## [Work instruction]
Beginning with the first line, please return the entries exactly through the line that contains "1 | 406.11 |", and leave out all later lines.

## [Given entries]
=== Begin Enclosure ===
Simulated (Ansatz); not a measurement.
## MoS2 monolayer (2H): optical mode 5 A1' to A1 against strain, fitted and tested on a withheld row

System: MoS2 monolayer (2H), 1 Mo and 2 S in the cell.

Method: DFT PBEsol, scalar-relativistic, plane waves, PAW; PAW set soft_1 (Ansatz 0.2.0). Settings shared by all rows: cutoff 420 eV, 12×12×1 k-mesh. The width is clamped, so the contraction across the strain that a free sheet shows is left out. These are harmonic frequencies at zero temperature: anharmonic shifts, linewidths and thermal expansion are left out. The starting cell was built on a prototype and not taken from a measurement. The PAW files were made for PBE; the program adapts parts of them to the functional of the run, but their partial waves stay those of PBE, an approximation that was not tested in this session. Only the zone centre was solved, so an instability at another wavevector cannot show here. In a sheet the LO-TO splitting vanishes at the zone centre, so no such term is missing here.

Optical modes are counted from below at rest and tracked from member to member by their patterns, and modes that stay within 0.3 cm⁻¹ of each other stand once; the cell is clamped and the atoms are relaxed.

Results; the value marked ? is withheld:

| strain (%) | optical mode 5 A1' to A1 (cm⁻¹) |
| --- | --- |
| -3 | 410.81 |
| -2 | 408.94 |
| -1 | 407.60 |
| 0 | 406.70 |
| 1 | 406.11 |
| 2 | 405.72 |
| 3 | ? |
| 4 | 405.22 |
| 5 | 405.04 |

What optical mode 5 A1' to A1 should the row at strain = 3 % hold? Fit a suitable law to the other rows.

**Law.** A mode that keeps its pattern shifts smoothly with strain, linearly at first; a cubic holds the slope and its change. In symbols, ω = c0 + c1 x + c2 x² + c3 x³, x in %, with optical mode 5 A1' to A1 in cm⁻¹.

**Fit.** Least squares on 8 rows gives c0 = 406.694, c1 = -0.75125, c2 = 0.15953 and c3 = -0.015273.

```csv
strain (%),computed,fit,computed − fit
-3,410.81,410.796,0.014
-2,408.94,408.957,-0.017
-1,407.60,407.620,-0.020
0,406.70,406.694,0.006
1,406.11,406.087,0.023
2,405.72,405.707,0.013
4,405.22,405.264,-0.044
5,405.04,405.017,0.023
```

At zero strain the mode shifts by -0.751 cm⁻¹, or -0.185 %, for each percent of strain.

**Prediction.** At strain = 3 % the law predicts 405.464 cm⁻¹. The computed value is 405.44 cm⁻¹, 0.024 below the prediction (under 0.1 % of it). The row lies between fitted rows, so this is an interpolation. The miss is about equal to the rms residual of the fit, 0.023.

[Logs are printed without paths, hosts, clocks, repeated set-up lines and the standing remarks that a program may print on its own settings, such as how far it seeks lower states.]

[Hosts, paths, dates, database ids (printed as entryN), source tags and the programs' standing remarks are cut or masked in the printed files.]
=== End Enclosure ===

## [Written response]
Simulated (Ansatz); not a measurement.
## MoS2 monolayer (2H): optical mode 5 A1' to A1 against strain, fitted and tested on a withheld row

System: MoS2 monolayer (2H), 1 Mo and 2 S in the cell.

Method: DFT PBEsol, scalar-relativistic, plane waves, PAW; PAW set soft_1 (Ansatz 0.2.0). Settings shared by all rows: cutoff 420 eV, 12×12×1 k-mesh. The width is clamped, so the contraction across the strain that a free sheet shows is left out. These are harmonic frequencies at zero temperature: anharmonic shifts, linewidths and thermal expansion are left out. The starting cell was built on a prototype and not taken from a measurement. The PAW files were made for PBE; the program adapts parts of them to the functional of the run, but their partial waves stay those of PBE, an approximation that was not tested in this session. Only the zone centre was solved, so an instability at another wavevector cannot show here. In a sheet the LO-TO splitting vanishes at the zone centre, so no such term is missing here.

Optical modes are counted from below at rest and tracked from member to member by their patterns, and modes that stay within 0.3 cm⁻¹ of each other stand once; the cell is clamped and the atoms are relaxed.

Results; the value marked ? is withheld:

| strain (%) | optical mode 5 A1' to A1 (cm⁻¹) |
| --- | --- |
| -3 | 410.81 |
| -2 | 408.94 |
| -1 | 407.60 |
| 0 | 406.70 |
| 1 | 406.11 |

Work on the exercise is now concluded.